*** Supplied material Section Begins ***

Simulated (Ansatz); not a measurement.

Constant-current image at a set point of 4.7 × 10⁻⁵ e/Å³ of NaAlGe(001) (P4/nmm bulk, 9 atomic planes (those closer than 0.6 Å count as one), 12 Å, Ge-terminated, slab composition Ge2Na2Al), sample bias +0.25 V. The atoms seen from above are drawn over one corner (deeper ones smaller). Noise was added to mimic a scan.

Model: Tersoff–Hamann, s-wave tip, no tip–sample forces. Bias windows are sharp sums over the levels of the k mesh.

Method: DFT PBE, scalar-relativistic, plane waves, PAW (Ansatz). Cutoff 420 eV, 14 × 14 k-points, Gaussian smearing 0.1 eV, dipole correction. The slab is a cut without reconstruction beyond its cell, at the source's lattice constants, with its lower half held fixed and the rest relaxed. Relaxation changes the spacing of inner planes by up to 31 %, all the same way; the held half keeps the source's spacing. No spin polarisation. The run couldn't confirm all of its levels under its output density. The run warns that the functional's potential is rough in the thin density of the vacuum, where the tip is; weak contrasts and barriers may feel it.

*** Supplied material Section Ends ***

### Work item
Your answer must be every record above, set down exactly as written.

### Your response
Simulated (Ansatz); not a measurement.

Constant-current image at a set point of 4.7 × 10⁻⁵ e/Å³ of NaAlGe(001) (P4/nmm bulk, 9 atomic planes (those closer than 0.6 Å count as one), 12 Å, Ge-terminated, slab composition Ge2Na2Al), sample bias +0.25 V. The atoms seen from above are drawn over one corner (deeper ones smaller). Noise was added to mimic a scan.

Model: Tersoff–Hamann, s-wave tip, no tip–sample forces. Bias windows are sharp sums over the levels of the k mesh.

Method: DFT PBE, scalar-relativistic, plane waves, PAW (Ansatz). Cutoff 420 eV, 14 × 14 k-points, Gaussian smearing 0.1 eV, dipole correction. The slab is a cut without reconstruction beyond its cell, at the source's lattice constants, with its lower half held fixed and the rest relaxed. Relaxation changes the spacing of inner planes by up to 31 %, all the same way; the held half keeps the source's spacing. No spin polarisation. The run couldn't confirm all of its levels under its output density. The run warns that the functional's potential is rough in the thin density of the vacuum, where the tip is; weak contrasts and barriers may feel it.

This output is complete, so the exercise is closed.